== Segment start ==

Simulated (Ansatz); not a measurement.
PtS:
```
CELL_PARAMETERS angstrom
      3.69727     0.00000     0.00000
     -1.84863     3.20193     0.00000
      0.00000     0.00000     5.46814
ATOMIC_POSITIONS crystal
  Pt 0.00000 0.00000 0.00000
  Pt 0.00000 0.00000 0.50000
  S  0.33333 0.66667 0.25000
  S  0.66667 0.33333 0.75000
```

== Segment end ==

> _Required action_
Produce a word-for-word copy of all the entries above.

> _Response_
Simulated (Ansatz); not a measurement.
PtS:
```
CELL_PARAMETERS angstrom
      3.69727     0.00000     0.00000
     -1.84863     3.20193     0.00000
      0.00000     0.00000     5.46814
ATOMIC_POSITIONS crystal
  Pt 0.00000 0.00000 0.00000
  Pt 0.00000 0.00000 0.50000
  S  0.33333 0.66667 0.25000
  S  0.66667 0.33333 0.75000
```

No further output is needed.